···

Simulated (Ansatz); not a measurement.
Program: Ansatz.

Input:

···

▸ **Work item**: Your task is to reproduce each entry exactly.

▸ **Task solution**:
Simulated (Ansatz); not a measurement.
Program: Ansatz.

Input:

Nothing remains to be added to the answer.